[Data excerpts]

★ ★ ★ ★

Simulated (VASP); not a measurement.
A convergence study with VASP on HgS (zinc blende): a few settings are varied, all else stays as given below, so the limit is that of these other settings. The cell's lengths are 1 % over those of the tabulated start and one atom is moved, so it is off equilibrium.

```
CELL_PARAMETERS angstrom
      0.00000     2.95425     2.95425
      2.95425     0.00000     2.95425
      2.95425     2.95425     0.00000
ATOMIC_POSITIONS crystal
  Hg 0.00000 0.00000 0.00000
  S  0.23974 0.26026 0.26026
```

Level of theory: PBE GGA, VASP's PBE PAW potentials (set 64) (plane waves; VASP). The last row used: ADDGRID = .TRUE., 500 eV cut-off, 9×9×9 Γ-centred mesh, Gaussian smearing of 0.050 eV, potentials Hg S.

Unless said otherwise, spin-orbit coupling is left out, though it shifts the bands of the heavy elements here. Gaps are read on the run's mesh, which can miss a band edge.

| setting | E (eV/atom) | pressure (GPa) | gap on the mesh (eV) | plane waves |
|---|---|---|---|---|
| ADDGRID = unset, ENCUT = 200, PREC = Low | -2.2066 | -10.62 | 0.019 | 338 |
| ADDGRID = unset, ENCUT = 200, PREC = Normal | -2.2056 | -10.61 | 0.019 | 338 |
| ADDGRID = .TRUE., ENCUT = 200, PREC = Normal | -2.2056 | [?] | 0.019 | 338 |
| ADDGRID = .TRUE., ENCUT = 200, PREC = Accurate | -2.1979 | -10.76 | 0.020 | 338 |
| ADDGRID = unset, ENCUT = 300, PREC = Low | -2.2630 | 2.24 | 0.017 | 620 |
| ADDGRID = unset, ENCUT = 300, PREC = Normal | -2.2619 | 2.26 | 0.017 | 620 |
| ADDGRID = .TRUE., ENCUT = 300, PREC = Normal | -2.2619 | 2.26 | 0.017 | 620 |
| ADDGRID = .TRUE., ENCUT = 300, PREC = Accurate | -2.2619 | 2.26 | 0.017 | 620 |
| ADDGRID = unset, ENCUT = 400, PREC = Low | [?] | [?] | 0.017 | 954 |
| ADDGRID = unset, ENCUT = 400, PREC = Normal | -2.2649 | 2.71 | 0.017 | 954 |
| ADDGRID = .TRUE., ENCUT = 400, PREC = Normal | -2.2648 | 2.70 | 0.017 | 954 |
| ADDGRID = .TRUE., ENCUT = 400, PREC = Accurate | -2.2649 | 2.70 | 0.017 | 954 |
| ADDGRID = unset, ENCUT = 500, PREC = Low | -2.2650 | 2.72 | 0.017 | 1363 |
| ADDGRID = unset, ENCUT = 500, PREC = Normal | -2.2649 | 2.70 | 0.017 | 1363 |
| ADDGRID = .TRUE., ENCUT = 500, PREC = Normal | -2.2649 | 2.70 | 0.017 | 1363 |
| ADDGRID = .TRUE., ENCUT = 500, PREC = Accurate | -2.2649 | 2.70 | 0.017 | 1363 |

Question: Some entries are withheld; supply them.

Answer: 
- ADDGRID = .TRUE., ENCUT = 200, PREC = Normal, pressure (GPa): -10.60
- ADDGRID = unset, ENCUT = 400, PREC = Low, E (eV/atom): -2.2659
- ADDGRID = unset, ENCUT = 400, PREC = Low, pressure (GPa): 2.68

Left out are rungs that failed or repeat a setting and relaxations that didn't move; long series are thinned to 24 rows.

★ ★ ★ ★

[Work task] Your answer must be the lines above, unchanged, from the first one through the line that holds "A convergence study", inclusive, and no others.

[Written solution]
Simulated (VASP); not a measurement.
A convergence study with VASP on HgS (zinc blende): a few settings are varied, all else stays as given below, so the limit is that of these other settings. The cell's lengths are 1 % over those of the tabulated start and one atom is moved, so it is off equilibrium.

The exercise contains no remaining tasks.